■ Work order
Only one stretch of the listing below is wanted. Give it again exactly, from the line with "Computed with LDA" through the line with "POTCAR, in this".

◇ ◇ ◇ ◇ ◇
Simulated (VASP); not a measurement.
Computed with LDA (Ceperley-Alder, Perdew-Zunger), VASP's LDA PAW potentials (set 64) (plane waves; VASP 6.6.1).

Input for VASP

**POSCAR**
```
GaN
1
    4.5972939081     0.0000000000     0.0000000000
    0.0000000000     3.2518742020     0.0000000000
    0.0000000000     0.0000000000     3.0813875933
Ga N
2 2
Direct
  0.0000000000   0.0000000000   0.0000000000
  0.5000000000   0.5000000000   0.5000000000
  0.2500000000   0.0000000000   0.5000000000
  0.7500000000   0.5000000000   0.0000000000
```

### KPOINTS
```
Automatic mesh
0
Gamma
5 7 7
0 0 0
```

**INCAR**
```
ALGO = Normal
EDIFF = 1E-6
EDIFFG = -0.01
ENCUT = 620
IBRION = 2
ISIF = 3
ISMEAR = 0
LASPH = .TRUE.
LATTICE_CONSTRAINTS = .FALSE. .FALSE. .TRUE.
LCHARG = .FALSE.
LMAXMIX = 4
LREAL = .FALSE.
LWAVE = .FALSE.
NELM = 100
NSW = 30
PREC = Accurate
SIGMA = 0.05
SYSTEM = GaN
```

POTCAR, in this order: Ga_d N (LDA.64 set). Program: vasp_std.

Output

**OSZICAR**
◇ ◇ ◇ ◇ ◇

■ Written reply
Computed with LDA (Ceperley-Alder, Perdew-Zunger), VASP's LDA PAW potentials (set 64) (plane waves; VASP 6.6.1).

Input for VASP

**POSCAR**
```
GaN
1
    4.5972939081     0.0000000000     0.0000000000
    0.0000000000     3.2518742020     0.0000000000
    0.0000000000     0.0000000000     3.0813875933
Ga N
2 2
Direct
  0.0000000000   0.0000000000   0.0000000000
  0.5000000000   0.5000000000   0.5000000000
  0.2500000000   0.0000000000   0.5000000000
  0.7500000000   0.5000000000   0.0000000000
```

### KPOINTS
```
Automatic mesh
0
Gamma
5 7 7
0 0 0
```

**INCAR**
```
ALGO = Normal
EDIFF = 1E-6
EDIFFG = -0.01
ENCUT = 620
IBRION = 2
ISIF = 3
ISMEAR = 0
LASPH = .TRUE.
LATTICE_CONSTRAINTS = .FALSE. .FALSE. .TRUE.
LCHARG = .FALSE.
LMAXMIX = 4
LREAL = .FALSE.
LWAVE = .FALSE.
NELM = 100
NSW = 30
PREC = Accurate
SIGMA = 0.05
SYSTEM = GaN
```

POTCAR, in this order: Ga_d N (LDA.64 set). Program: vasp_std.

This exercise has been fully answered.